Assigned task:
This exercise needs the complete data reproduced exactly.

Start of Block
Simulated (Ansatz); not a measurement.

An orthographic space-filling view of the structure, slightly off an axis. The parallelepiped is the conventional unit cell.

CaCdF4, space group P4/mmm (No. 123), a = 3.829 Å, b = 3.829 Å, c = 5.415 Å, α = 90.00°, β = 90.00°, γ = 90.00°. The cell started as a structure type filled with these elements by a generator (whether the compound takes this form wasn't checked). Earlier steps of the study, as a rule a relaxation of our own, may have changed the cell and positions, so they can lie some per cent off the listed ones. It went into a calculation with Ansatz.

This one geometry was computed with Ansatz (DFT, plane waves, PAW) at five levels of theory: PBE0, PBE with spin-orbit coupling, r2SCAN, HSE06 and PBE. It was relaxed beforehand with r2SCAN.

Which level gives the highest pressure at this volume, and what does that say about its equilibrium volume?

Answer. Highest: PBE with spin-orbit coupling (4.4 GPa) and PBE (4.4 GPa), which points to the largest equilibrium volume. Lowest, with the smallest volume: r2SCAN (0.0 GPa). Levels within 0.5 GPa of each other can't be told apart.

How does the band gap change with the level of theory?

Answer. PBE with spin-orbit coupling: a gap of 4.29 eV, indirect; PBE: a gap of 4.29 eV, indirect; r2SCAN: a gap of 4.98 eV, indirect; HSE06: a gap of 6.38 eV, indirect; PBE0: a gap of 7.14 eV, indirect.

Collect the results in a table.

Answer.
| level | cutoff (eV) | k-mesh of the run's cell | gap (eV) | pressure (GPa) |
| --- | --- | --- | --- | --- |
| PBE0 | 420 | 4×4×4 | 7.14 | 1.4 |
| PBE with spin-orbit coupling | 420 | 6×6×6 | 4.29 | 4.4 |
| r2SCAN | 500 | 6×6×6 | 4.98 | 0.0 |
End of Block

Answer box:
Simulated (Ansatz); not a measurement.

An orthographic space-filling view of the structure, slightly off an axis. The parallelepiped is the conventional unit cell.

CaCdF4, space group P4/mmm (No. 123), a = 3.829 Å, b = 3.829 Å, c = 5.415 Å, α = 90.00°, β = 90.00°, γ = 90.00°. The cell started as a structure type filled with these elements by a generator (whether the compound takes this form wasn't checked). Earlier steps of the study, as a rule a relaxation of our own, may have changed the cell and positions, so they can lie some per cent off the listed ones. It went into a calculation with Ansatz.

This one geometry was computed with Ansatz (DFT, plane waves, PAW) at five levels of theory: PBE0, PBE with spin-orbit coupling, r2SCAN, HSE06 and PBE. It was relaxed beforehand with r2SCAN.

Which level gives the highest pressure at this volume, and what does that say about its equilibrium volume?

Answer. Highest: PBE with spin-orbit coupling (4.4 GPa) and PBE (4.4 GPa), which points to the largest equilibrium volume. Lowest, with the smallest volume: r2SCAN (0.0 GPa). Levels within 0.5 GPa of each other can't be told apart.

How does the band gap change with the level of theory?

Answer. PBE with spin-orbit coupling: a gap of 4.29 eV, indirect; PBE: a gap of 4.29 eV, indirect; r2SCAN: a gap of 4.98 eV, indirect; HSE06: a gap of 6.38 eV, indirect; PBE0: a gap of 7.14 eV, indirect.

Collect the results in a table.

Answer.
| level | cutoff (eV) | k-mesh of the run's cell | gap (eV) | pressure (GPa) |
| --- | --- | --- | --- | --- |
| PBE0 | 420 | 4×4×4 | 7.14 | 1.4 |
| PBE with spin-orbit coupling | 420 | 6×6×6 | 4.29 | 4.4 |
| r2SCAN | 500 | 6×6×6 | 4.98 | 0.0 |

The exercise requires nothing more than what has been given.